**ASSIGNMENT:** Go through the records line by line from the top and repeat each one exactly, ending with the line that contains "## (3) The quartet at the same level".

**MATERIAL PROVIDED:**
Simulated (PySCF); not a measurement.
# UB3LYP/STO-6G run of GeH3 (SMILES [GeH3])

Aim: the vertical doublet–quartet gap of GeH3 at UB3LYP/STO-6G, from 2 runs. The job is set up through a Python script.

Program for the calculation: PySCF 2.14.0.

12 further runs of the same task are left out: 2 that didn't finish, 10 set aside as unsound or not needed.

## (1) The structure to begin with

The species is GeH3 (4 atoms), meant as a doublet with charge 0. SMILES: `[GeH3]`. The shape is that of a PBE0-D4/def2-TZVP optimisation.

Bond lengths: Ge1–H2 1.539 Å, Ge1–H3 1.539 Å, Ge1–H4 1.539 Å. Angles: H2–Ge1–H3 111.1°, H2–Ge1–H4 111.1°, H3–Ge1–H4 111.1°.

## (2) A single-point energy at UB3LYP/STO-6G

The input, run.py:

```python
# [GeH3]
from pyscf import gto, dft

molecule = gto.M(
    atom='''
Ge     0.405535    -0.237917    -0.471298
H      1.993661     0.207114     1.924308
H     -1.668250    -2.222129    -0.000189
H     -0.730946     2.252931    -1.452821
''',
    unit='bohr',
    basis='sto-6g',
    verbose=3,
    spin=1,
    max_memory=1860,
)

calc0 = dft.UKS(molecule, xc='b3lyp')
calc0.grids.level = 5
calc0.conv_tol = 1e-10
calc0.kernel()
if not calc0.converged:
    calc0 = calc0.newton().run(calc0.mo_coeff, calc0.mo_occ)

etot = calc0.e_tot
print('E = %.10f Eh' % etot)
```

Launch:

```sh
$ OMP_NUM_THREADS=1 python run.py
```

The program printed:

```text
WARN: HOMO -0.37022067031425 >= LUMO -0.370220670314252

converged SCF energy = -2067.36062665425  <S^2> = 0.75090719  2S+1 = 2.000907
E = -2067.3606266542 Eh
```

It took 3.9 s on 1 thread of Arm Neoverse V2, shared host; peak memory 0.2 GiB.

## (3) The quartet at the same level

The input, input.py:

**ANSWER AREA:**
Simulated (PySCF); not a measurement.
# UB3LYP/STO-6G run of GeH3 (SMILES [GeH3])

Aim: the vertical doublet–quartet gap of GeH3 at UB3LYP/STO-6G, from 2 runs. The job is set up through a Python script.

Program for the calculation: PySCF 2.14.0.

12 further runs of the same task are left out: 2 that didn't finish, 10 set aside as unsound or not needed.

## (1) The structure to begin with

The species is GeH3 (4 atoms), meant as a doublet with charge 0. SMILES: `[GeH3]`. The shape is that of a PBE0-D4/def2-TZVP optimisation.

Bond lengths: Ge1–H2 1.539 Å, Ge1–H3 1.539 Å, Ge1–H4 1.539 Å. Angles: H2–Ge1–H3 111.1°, H2–Ge1–H4 111.1°, H3–Ge1–H4 111.1°.

## (2) A single-point energy at UB3LYP/STO-6G

The input, run.py:

```python
# [GeH3]
from pyscf import gto, dft

molecule = gto.M(
    atom='''
Ge     0.405535    -0.237917    -0.471298
H      1.993661     0.207114     1.924308
H     -1.668250    -2.222129    -0.000189
H     -0.730946     2.252931    -1.452821
''',
    unit='bohr',
    basis='sto-6g',
    verbose=3,
    spin=1,
    max_memory=1860,
)

calc0 = dft.UKS(molecule, xc='b3lyp')
calc0.grids.level = 5
calc0.conv_tol = 1e-10
calc0.kernel()
if not calc0.converged:
    calc0 = calc0.newton().run(calc0.mo_coeff, calc0.mo_occ)

etot = calc0.e_tot
print('E = %.10f Eh' % etot)
```

Launch:

```sh
$ OMP_NUM_THREADS=1 python run.py
```

The program printed:

```text
WARN: HOMO -0.37022067031425 >= LUMO -0.370220670314252

converged SCF energy = -2067.36062665425  <S^2> = 0.75090719  2S+1 = 2.000907
E = -2067.3606266542 Eh
```

It took 3.9 s on 1 thread of Arm Neoverse V2, shared host; peak memory 0.2 GiB.

## (3) The quartet at the same level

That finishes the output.